- _Provided data_:
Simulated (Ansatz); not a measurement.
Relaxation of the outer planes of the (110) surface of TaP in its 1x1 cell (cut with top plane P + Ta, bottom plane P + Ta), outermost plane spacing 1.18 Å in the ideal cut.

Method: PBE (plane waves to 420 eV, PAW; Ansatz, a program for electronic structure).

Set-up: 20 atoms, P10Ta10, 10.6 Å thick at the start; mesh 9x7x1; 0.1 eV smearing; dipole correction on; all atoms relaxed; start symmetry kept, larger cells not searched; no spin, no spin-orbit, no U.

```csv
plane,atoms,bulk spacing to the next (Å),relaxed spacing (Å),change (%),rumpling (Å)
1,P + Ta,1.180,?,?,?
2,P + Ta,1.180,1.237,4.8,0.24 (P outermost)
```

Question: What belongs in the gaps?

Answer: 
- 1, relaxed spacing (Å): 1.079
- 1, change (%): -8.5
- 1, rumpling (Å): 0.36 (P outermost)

- _Activity_:
Here the job is to output the lines from the start of the material through the line with "- 1, change (%): -8.5", inclusive, exactly and with nothing else.

- _Answer area_:
Simulated (Ansatz); not a measurement.
Relaxation of the outer planes of the (110) surface of TaP in its 1x1 cell (cut with top plane P + Ta, bottom plane P + Ta), outermost plane spacing 1.18 Å in the ideal cut.

Method: PBE (plane waves to 420 eV, PAW; Ansatz, a program for electronic structure).

Set-up: 20 atoms, P10Ta10, 10.6 Å thick at the start; mesh 9x7x1; 0.1 eV smearing; dipole correction on; all atoms relaxed; start symmetry kept, larger cells not searched; no spin, no spin-orbit, no U.

```csv
plane,atoms,bulk spacing to the next (Å),relaxed spacing (Å),change (%),rumpling (Å)
1,P + Ta,1.180,?,?,?
2,P + Ta,1.180,1.237,4.8,0.24 (P outermost)
```

Question: What belongs in the gaps?

Answer: 
- 1, relaxed spacing (Å): 1.079
- 1, change (%): -8.5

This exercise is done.